__Record extracts__.
▶

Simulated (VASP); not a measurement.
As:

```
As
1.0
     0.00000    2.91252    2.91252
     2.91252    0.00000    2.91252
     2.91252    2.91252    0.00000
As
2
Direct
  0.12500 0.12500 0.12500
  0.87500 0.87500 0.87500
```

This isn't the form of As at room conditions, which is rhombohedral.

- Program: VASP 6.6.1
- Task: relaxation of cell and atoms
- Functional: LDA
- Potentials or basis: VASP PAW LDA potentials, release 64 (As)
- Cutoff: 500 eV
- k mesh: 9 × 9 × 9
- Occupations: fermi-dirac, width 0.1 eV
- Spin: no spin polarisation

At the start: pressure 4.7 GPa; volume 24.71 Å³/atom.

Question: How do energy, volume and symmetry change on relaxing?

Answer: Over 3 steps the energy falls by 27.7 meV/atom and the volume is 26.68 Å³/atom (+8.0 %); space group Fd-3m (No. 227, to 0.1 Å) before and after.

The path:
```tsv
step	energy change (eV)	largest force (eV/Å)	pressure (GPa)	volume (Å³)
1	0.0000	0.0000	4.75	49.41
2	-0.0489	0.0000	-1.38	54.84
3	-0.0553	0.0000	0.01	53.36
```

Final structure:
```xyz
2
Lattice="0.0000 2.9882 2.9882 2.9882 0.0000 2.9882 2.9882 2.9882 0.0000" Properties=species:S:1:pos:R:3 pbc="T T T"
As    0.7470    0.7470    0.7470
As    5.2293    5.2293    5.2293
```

◀

__Work instruction__. An exact copy of every record is required.

__Exercise result__.
Simulated (VASP); not a measurement.
As:

```
As
1.0
     0.00000    2.91252    2.91252
     2.91252    0.00000    2.91252
     2.91252    2.91252    0.00000
As
2
Direct
  0.12500 0.12500 0.12500
  0.87500 0.87500 0.87500
```

This isn't the form of As at room conditions, which is rhombohedral.

- Program: VASP 6.6.1
- Task: relaxation of cell and atoms
- Functional: LDA
- Potentials or basis: VASP PAW LDA potentials, release 64 (As)
- Cutoff: 500 eV
- k mesh: 9 × 9 × 9
- Occupations: fermi-dirac, width 0.1 eV
- Spin: no spin polarisation

At the start: pressure 4.7 GPa; volume 24.71 Å³/atom.

Question: How do energy, volume and symmetry change on relaxing?

Answer: Over 3 steps the energy falls by 27.7 meV/atom and the volume is 26.68 Å³/atom (+8.0 %); space group Fd-3m (No. 227, to 0.1 Å) before and after.

The path:
```tsv
step	energy change (eV)	largest force (eV/Å)	pressure (GPa)	volume (Å³)
1	0.0000	0.0000	4.75	49.41
2	-0.0489	0.0000	-1.38	54.84
3	-0.0553	0.0000	0.01	53.36
```

Final structure:
```xyz
2
Lattice="0.0000 2.9882 2.9882 2.9882 0.0000 2.9882 2.9882 2.9882 0.0000" Properties=species:S:1:pos:R:3 pbc="T T T"
As    0.7470    0.7470    0.7470
As    5.2293    5.2293    5.2293
```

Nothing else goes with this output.